- - - - -

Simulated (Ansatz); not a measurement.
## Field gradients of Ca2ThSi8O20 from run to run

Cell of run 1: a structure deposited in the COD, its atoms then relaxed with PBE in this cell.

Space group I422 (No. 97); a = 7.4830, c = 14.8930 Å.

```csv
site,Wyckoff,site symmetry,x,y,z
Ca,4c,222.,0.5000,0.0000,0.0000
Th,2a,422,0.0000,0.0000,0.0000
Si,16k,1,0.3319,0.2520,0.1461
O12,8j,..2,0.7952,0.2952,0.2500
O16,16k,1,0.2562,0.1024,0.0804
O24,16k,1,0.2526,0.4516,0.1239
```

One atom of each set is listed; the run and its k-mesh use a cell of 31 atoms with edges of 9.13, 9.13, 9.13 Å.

- - - - -

# Brief
With nothing added or dropped, retype the listing above.

# Solution
Simulated (Ansatz); not a measurement.
## Field gradients of Ca2ThSi8O20 from run to run

Cell of run 1: a structure deposited in the COD, its atoms then relaxed with PBE in this cell.

Space group I422 (No. 97); a = 7.4830, c = 14.8930 Å.

```csv
site,Wyckoff,site symmetry,x,y,z
Ca,4c,222.,0.5000,0.0000,0.0000
Th,2a,422,0.0000,0.0000,0.0000
Si,16k,1,0.3319,0.2520,0.1461
O12,8j,..2,0.7952,0.2952,0.2500
O16,16k,1,0.2562,0.1024,0.0804
O24,16k,1,0.2526,0.4516,0.1239
```

One atom of each set is listed; the run and its k-mesh use a cell of 31 atoms with edges of 9.13, 9.13, 9.13 Å.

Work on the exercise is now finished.